Given data
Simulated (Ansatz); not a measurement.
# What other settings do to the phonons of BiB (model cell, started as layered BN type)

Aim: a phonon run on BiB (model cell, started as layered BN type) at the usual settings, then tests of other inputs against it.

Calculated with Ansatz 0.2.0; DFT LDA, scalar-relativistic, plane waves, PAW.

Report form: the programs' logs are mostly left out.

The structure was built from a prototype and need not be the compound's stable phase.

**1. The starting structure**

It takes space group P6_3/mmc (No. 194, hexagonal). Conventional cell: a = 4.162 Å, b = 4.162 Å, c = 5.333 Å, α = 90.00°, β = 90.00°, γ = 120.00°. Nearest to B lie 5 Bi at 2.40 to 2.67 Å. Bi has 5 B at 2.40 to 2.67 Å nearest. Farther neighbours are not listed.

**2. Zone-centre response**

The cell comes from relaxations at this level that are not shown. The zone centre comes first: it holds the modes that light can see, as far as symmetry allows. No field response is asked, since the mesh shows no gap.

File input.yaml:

Work order
Return nothing but the lines from the start of the listing above through the line containing "The cell comes", exactly as given.

Exercise result
Simulated (Ansatz); not a measurement.
# What other settings do to the phonons of BiB (model cell, started as layered BN type)

Aim: a phonon run on BiB (model cell, started as layered BN type) at the usual settings, then tests of other inputs against it.

Calculated with Ansatz 0.2.0; DFT LDA, scalar-relativistic, plane waves, PAW.

Report form: the programs' logs are mostly left out.

The structure was built from a prototype and need not be the compound's stable phase.

**1. The starting structure**

It takes space group P6_3/mmc (No. 194, hexagonal). Conventional cell: a = 4.162 Å, b = 4.162 Å, c = 5.333 Å, α = 90.00°, β = 90.00°, γ = 120.00°. Nearest to B lie 5 Bi at 2.40 to 2.67 Å. Bi has 5 B at 2.40 to 2.67 Å nearest. Farther neighbours are not listed.

**2. Zone-centre response**

The cell comes from relaxations at this level that are not shown. The zone centre comes first: it holds the modes that light can see, as far as symmetry allows. No field response is asked, since the mesh shows no gap.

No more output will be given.